━━━━

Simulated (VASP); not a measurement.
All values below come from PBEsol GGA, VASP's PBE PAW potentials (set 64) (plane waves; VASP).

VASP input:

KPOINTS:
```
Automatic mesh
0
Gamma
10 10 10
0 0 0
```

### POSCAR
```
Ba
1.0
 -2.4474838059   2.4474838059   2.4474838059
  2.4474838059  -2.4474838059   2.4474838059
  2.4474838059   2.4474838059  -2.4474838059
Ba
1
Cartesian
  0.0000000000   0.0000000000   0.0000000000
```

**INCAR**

━━━━

__TASK ITEM__.
What is needed is an exact copy of every entry above.

__RESPONSE__.
Simulated (VASP); not a measurement.
All values below come from PBEsol GGA, VASP's PBE PAW potentials (set 64) (plane waves; VASP).

VASP input:

KPOINTS:
```
Automatic mesh
0
Gamma
10 10 10
0 0 0
```

### POSCAR
```
Ba
1.0
 -2.4474838059   2.4474838059   2.4474838059
  2.4474838059  -2.4474838059   2.4474838059
  2.4474838059   2.4474838059  -2.4474838059
Ba
1
Cartesian
  0.0000000000   0.0000000000   0.0000000000
```

**INCAR**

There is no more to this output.